Print, exactly as written, every line from the first line of the records below through the line containing "## 1. Starting point", and nothing further.

_DATASET_
++++++

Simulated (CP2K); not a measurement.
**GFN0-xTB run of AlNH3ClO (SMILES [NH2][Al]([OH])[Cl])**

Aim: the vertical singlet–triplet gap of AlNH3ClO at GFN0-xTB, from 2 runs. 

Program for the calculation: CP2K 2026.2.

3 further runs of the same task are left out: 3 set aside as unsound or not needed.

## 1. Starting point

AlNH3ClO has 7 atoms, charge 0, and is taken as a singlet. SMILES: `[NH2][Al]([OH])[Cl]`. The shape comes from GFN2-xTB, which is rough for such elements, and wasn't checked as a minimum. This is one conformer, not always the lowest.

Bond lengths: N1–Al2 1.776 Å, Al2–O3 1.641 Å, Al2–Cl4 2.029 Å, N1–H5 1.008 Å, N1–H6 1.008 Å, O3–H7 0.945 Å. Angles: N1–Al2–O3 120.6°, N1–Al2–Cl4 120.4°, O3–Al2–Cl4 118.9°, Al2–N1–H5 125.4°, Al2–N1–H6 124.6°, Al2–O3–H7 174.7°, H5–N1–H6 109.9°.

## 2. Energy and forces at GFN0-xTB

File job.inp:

++++++

_TASK SOLUTION_
Simulated (CP2K); not a measurement.
**GFN0-xTB run of AlNH3ClO (SMILES [NH2][Al]([OH])[Cl])**

Aim: the vertical singlet–triplet gap of AlNH3ClO at GFN0-xTB, from 2 runs. 

Program for the calculation: CP2K 2026.2.

3 further runs of the same task are left out: 3 set aside as unsound or not needed.

## 1. Starting point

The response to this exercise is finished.